[Assignment]:
Only the lines from the beginning of the data below through the line containing "The structure of" belong in the response, each copied exactly.

= = = = =

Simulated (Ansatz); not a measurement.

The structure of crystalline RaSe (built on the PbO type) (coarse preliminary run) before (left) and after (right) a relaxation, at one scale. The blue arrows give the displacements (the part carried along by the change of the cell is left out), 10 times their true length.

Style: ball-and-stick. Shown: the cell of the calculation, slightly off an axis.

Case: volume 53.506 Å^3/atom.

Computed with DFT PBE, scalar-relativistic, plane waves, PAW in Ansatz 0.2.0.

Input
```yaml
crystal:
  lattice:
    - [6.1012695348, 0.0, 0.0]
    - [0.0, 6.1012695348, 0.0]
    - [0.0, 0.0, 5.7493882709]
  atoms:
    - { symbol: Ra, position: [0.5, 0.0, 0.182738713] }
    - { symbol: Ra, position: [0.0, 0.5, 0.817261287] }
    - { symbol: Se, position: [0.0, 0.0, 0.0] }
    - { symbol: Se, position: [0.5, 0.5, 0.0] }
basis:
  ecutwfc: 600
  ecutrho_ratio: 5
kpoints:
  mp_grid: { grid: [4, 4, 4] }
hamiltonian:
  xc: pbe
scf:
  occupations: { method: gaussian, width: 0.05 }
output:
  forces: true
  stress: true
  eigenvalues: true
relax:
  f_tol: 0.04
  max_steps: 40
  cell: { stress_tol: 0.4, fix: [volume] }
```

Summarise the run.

= = = = =

[Task output]:
Simulated (Ansatz); not a measurement.

The structure of crystalline RaSe (built on the PbO type) (coarse preliminary run) before (left) and after (right) a relaxation, at one scale. The blue arrows give the displacements (the part carried along by the change of the cell is left out), 10 times their true length.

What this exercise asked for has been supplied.